Print the data once more, exactly as supplied.

-- Opening Marker --

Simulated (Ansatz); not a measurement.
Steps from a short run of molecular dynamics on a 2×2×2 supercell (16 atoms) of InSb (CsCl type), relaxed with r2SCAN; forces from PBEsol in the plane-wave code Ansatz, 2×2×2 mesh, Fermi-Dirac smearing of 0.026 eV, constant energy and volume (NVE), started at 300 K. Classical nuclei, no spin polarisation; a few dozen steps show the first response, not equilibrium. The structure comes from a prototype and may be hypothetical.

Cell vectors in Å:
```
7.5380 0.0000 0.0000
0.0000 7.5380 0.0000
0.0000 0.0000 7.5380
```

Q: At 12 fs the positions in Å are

-- Closing Marker --

== Reply ==
Simulated (Ansatz); not a measurement.
Steps from a short run of molecular dynamics on a 2×2×2 supercell (16 atoms) of InSb (CsCl type), relaxed with r2SCAN; forces from PBEsol in the plane-wave code Ansatz, 2×2×2 mesh, Fermi-Dirac smearing of 0.026 eV, constant energy and volume (NVE), started at 300 K. Classical nuclei, no spin polarisation; a few dozen steps show the first response, not equilibrium. The structure comes from a prototype and may be hypothetical.

Cell vectors in Å:
```
7.5380 0.0000 0.0000
0.0000 7.5380 0.0000
0.0000 0.0000 7.5380
```

Q: At 12 fs the positions in Å are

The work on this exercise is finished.